#####
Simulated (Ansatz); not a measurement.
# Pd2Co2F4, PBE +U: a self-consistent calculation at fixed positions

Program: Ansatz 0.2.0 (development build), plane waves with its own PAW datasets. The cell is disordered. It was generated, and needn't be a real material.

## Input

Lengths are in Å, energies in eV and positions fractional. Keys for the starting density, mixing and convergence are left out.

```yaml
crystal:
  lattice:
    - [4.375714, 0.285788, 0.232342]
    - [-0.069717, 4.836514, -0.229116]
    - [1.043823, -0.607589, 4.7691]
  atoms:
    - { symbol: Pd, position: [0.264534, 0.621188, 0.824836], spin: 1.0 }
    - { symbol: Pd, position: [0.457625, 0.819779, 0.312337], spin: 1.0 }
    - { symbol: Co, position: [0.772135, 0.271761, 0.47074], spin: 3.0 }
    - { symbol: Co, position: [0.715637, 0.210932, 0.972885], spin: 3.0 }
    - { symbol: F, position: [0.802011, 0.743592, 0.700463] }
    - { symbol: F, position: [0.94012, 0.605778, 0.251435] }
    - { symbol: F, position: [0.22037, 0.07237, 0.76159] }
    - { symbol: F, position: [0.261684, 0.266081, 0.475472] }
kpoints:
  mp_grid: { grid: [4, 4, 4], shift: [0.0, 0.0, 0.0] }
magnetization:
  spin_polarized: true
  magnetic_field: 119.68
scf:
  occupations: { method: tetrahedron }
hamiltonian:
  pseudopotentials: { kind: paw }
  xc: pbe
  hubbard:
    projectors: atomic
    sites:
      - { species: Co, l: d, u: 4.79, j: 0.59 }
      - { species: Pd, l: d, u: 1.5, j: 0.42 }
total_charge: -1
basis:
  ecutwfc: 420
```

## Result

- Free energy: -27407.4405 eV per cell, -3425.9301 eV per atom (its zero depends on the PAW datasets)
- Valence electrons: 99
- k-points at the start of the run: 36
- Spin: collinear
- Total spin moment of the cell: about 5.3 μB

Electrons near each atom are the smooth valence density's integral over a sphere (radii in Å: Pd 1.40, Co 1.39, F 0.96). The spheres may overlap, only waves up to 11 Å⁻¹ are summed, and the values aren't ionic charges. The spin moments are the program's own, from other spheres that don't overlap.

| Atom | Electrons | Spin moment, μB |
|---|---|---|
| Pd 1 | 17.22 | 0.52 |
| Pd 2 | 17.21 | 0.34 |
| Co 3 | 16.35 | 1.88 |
#####

Print only what lies in the material above starting at the line with "- Valence electrons: 99" and ending at the line with "17.21 | 0.34 |", every line exactly as given.

- Valence electrons: 99
- k-points at the start of the run: 36
- Spin: collinear
- Total spin moment of the cell: about 5.3 μB

Electrons near each atom are the smooth valence density's integral over a sphere (radii in Å: Pd 1.40, Co 1.39, F 0.96). The spheres may overlap, only waves up to 11 Å⁻¹ are summed, and the values aren't ionic charges. The spin moments are the program's own, from other spheres that don't overlap.

| Atom | Electrons | Spin moment, μB |
|---|---|---|
| Pd 1 | 17.22 | 0.52 |
| Pd 2 | 17.21 | 0.34 |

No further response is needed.